[SOURCE DATA]:
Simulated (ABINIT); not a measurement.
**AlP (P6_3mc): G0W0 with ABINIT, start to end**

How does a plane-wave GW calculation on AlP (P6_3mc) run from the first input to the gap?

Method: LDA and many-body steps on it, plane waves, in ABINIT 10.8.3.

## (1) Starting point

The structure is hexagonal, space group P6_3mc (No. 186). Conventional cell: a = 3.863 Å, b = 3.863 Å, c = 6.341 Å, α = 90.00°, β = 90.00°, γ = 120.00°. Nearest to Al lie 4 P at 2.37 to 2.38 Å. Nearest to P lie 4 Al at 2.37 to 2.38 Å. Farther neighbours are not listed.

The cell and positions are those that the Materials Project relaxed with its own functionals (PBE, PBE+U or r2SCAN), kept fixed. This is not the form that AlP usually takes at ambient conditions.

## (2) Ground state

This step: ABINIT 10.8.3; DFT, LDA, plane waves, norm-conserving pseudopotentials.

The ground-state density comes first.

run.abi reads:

[WORK INSTRUCTION]:
Copy out every record exactly.

[REPLY]:
Simulated (ABINIT); not a measurement.
**AlP (P6_3mc): G0W0 with ABINIT, start to end**

How does a plane-wave GW calculation on AlP (P6_3mc) run from the first input to the gap?

Method: LDA and many-body steps on it, plane waves, in ABINIT 10.8.3.

## (1) Starting point

The structure is hexagonal, space group P6_3mc (No. 186). Conventional cell: a = 3.863 Å, b = 3.863 Å, c = 6.341 Å, α = 90.00°, β = 90.00°, γ = 120.00°. Nearest to Al lie 4 P at 2.37 to 2.38 Å. Nearest to P lie 4 Al at 2.37 to 2.38 Å. Farther neighbours are not listed.

The cell and positions are those that the Materials Project relaxed with its own functionals (PBE, PBE+U or r2SCAN), kept fixed. This is not the form that AlP usually takes at ambient conditions.

## (2) Ground state

This step: ABINIT 10.8.3; DFT, LDA, plane waves, norm-conserving pseudopotentials.

The ground-state density comes first.

run.abi reads:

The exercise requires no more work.